■ INPUT DATA
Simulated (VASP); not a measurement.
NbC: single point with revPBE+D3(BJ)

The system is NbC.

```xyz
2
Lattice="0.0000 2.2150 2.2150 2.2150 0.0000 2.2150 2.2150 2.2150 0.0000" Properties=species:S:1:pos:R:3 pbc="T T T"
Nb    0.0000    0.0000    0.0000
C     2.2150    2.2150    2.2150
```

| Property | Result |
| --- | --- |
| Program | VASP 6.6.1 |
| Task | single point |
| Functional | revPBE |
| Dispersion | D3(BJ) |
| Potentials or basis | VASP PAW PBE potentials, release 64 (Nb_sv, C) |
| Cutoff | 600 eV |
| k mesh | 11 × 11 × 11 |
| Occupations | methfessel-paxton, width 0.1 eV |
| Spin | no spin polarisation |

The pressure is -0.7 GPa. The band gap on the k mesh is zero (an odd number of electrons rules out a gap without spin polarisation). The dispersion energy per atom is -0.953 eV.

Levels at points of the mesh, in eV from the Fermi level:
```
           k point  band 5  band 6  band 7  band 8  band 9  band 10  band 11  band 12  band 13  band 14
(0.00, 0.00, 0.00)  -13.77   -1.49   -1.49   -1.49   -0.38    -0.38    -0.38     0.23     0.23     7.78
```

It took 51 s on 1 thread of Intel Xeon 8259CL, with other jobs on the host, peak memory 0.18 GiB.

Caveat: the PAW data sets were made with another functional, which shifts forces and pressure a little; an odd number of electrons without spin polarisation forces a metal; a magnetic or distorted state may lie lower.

■ WORK TASK
Send back exactly the lines of the listing above starting at the one with "width 0.1 eV |" and ending at the one with "It took 51 s", inclusive, and no others.

■ ANSWER BOX
| Occupations | methfessel-paxton, width 0.1 eV |
| Spin | no spin polarisation |

The pressure is -0.7 GPa. The band gap on the k mesh is zero (an odd number of electrons rules out a gap without spin polarisation). The dispersion energy per atom is -0.953 eV.

Levels at points of the mesh, in eV from the Fermi level:
```
           k point  band 5  band 6  band 7  band 8  band 9  band 10  band 11  band 12  band 13  band 14
(0.00, 0.00, 0.00)  -13.77   -1.49   -1.49   -1.49   -0.38    -0.38    -0.38     0.23     0.23     7.78
```

It took 51 s on 1 thread of Intel Xeon 8259CL, with other jobs on the host, peak memory 0.18 GiB.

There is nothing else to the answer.